*** Opening Dataset excerpts ***

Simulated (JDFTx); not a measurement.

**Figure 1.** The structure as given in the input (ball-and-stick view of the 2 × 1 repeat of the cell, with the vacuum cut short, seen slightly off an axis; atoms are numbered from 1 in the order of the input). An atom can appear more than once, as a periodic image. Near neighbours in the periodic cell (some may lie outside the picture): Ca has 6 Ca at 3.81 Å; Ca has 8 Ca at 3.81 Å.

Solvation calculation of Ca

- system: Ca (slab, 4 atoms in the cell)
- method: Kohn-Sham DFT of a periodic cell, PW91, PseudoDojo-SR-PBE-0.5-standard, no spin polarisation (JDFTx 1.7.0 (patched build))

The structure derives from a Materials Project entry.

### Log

*** Closing Dataset excerpts ***

#### Assigned task:
Please repeat the records so that each one reads exactly as it does above.

#### Answer section:
Simulated (JDFTx); not a measurement.

**Figure 1.** The structure as given in the input (ball-and-stick view of the 2 × 1 repeat of the cell, with the vacuum cut short, seen slightly off an axis; atoms are numbered from 1 in the order of the input). An atom can appear more than once, as a periodic image. Near neighbours in the periodic cell (some may lie outside the picture): Ca has 6 Ca at 3.81 Å; Ca has 8 Ca at 3.81 Å.

Solvation calculation of Ca

- system: Ca (slab, 4 atoms in the cell)
- method: Kohn-Sham DFT of a periodic cell, PW91, PseudoDojo-SR-PBE-0.5-standard, no spin polarisation (JDFTx 1.7.0 (patched build))

The structure derives from a Materials Project entry.

### Log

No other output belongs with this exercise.